** PROVIDED RECORDS follows **

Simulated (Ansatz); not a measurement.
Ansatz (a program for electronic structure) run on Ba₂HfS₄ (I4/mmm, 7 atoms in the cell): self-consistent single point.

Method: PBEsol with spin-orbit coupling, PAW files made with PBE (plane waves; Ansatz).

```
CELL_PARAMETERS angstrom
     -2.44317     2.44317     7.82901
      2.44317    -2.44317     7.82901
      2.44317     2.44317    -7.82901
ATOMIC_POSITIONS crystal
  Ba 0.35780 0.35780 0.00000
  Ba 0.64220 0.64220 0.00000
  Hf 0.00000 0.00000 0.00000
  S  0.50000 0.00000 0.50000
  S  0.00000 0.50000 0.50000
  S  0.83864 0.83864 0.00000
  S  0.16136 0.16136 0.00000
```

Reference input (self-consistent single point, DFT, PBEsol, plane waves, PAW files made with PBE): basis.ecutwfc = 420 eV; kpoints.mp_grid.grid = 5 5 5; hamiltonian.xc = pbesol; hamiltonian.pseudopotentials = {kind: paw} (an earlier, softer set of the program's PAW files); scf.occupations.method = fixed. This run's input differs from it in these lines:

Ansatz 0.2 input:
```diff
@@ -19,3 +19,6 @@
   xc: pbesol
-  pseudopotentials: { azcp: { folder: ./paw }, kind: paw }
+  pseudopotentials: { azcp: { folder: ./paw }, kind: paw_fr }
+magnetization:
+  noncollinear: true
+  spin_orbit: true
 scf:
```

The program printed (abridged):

** End of PROVIDED RECORDS **

• [ACTIVITY]: Restate the records above verbatim up to and including the line containing "Method: PBEsol with".

• [WRITTEN RESPONSE]:
Simulated (Ansatz); not a measurement.
Ansatz (a program for electronic structure) run on Ba₂HfS₄ (I4/mmm, 7 atoms in the cell): self-consistent single point.

Method: PBEsol with spin-orbit coupling, PAW files made with PBE (plane waves; Ansatz).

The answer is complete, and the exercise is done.